* Work instruction *
From the entries that follow, reproduce exactly and only the lines from the line with "Aim: how strongly" to the line with "Quantum ESPRESSO 7.5;", endpoints included.

* Input data *
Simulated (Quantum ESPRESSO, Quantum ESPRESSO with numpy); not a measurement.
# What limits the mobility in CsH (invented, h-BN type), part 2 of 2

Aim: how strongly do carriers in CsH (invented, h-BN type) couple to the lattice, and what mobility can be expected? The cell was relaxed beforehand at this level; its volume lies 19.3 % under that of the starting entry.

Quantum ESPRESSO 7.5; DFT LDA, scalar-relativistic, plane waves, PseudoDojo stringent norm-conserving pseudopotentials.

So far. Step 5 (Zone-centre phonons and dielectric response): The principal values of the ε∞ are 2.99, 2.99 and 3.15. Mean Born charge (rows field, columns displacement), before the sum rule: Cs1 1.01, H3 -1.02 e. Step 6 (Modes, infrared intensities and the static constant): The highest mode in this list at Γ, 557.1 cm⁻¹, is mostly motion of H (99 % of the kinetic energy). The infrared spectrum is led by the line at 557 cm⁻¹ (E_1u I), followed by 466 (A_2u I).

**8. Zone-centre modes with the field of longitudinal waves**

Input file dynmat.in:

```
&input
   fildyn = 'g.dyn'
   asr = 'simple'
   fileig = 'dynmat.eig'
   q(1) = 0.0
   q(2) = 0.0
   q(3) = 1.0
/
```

* Written solution *
Aim: how strongly do carriers in CsH (invented, h-BN type) couple to the lattice, and what mobility can be expected? The cell was relaxed beforehand at this level; its volume lies 19.3 % under that of the starting entry.

Quantum ESPRESSO 7.5; DFT LDA, scalar-relativistic, plane waves, PseudoDojo stringent norm-conserving pseudopotentials.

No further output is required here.